Provided records –
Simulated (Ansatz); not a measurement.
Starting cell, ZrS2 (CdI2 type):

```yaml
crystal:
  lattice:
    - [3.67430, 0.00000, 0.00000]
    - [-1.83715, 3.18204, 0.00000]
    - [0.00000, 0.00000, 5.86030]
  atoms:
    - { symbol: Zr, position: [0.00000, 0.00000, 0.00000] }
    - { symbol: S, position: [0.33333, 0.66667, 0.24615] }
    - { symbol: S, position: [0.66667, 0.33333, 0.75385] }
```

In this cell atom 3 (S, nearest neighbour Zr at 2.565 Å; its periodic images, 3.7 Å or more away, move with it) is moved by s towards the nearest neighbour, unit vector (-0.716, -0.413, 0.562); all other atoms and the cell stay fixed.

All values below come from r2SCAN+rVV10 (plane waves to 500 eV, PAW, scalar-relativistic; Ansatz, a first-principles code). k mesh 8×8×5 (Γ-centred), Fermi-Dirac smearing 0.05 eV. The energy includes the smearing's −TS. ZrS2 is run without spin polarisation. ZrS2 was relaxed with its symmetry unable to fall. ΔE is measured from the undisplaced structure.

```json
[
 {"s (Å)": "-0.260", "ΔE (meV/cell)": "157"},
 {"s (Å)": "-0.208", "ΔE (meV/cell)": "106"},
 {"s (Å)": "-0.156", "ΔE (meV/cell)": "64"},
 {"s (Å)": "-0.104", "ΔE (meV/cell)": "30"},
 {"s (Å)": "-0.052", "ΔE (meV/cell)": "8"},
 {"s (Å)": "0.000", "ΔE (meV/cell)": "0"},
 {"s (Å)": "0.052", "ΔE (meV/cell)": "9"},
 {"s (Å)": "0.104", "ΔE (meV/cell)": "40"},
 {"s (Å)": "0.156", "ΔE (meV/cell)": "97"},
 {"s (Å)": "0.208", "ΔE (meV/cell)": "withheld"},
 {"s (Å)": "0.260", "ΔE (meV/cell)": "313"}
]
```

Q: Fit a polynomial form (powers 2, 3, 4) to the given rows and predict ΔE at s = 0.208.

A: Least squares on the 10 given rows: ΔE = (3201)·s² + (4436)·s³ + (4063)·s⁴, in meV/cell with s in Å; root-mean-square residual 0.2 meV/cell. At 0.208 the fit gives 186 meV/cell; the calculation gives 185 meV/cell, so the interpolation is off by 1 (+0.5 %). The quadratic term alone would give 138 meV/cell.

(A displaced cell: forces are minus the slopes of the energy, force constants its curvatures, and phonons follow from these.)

Assignment – From the records above, transcribe without alteration every line from the one with "Q: Fit a polynomial" to the one with "A: Least squares", inclusive.

Task result –
Q: Fit a polynomial form (powers 2, 3, 4) to the given rows and predict ΔE at s = 0.208.

A: Least squares on the 10 given rows: ΔE = (3201)·s² + (4436)·s³ + (4063)·s⁴, in meV/cell with s in Å; root-mean-square residual 0.2 meV/cell. At 0.208 the fit gives 186 meV/cell; the calculation gives 185 meV/cell, so the interpolation is off by 1 (+0.5 %). The quadratic term alone would give 138 meV/cell.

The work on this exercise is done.